• **Assigned task**
A word-for-word restatement of every entry is what is needed here.

# # # # # # #
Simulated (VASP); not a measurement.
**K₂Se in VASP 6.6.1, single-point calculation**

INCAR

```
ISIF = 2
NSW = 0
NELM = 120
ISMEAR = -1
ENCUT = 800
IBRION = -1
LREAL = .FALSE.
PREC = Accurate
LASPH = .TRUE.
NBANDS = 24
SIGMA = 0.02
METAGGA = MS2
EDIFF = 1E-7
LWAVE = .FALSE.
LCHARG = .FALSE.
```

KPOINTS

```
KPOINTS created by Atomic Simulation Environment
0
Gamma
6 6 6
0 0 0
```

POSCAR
# # # # # # #

• **Response**
Simulated (VASP); not a measurement.
**K₂Se in VASP 6.6.1, single-point calculation**

INCAR

```
ISIF = 2
NSW = 0
NELM = 120
ISMEAR = -1
ENCUT = 800
IBRION = -1
LREAL = .FALSE.
PREC = Accurate
LASPH = .TRUE.
NBANDS = 24
SIGMA = 0.02
METAGGA = MS2
EDIFF = 1E-7
LWAVE = .FALSE.
LCHARG = .FALSE.
```

KPOINTS

```
KPOINTS created by Atomic Simulation Environment
0
Gamma
6 6 6
0 0 0
```

POSCAR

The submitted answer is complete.